§ Data for review:
□ □ □ □ □ □ □

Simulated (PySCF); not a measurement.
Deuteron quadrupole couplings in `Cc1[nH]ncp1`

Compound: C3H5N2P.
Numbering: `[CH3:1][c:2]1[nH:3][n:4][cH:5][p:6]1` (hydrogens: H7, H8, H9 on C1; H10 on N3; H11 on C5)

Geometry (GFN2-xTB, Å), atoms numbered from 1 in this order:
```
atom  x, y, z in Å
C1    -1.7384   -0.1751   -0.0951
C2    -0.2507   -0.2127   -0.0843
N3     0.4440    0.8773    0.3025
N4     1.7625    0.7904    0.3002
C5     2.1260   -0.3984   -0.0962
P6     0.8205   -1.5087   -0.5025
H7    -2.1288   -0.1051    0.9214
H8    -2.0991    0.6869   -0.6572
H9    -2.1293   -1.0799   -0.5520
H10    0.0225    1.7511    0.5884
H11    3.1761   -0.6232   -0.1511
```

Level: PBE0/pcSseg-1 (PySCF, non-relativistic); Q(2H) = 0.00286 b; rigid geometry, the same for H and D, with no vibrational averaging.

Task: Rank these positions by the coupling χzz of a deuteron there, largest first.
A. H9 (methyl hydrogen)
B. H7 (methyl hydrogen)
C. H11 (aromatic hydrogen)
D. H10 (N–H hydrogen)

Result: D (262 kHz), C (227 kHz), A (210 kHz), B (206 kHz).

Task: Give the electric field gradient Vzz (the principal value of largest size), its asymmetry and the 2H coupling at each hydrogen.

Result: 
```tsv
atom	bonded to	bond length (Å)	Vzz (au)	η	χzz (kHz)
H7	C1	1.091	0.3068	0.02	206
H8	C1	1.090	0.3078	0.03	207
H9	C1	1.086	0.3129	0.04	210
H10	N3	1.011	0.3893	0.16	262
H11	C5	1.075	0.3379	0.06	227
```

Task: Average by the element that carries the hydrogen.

□ □ □ □ □ □ □

§ Work item: Write down, word for word, the lines above from the one containing "Task: Rank these" through the one containing "Result: D (262", both ends included.

§ Response box:
Task: Rank these positions by the coupling χzz of a deuteron there, largest first.
A. H9 (methyl hydrogen)
B. H7 (methyl hydrogen)
C. H11 (aromatic hydrogen)
D. H10 (N–H hydrogen)

Result: D (262 kHz), C (227 kHz), A (210 kHz), B (206 kHz).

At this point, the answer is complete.